■ **Assigned task**: When you reach the line containing "Processor: Arm Neoverse" in the entries below, start writing out each line exactly, and stop after the line containing "Problem. How long".

** Provided data follows **

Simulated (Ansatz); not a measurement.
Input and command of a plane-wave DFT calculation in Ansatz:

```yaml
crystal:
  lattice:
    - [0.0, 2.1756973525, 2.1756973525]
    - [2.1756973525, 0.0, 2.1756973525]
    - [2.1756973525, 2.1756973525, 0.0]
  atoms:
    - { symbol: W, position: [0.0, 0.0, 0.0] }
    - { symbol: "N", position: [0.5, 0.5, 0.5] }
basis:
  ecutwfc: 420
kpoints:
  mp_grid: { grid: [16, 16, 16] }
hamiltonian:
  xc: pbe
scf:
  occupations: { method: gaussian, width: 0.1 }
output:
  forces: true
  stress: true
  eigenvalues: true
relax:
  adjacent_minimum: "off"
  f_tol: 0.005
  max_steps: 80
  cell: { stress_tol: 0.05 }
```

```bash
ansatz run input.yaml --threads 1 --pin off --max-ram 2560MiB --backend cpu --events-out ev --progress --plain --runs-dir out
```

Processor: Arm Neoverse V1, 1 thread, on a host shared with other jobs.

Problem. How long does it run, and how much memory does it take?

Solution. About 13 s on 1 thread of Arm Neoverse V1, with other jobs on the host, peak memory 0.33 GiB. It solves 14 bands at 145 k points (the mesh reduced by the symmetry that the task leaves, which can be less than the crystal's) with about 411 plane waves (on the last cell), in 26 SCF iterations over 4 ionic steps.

** End of Provided data **

■ **Worked solution**:
Processor: Arm Neoverse V1, 1 thread, on a host shared with other jobs.

Problem. How long does it run, and how much memory does it take?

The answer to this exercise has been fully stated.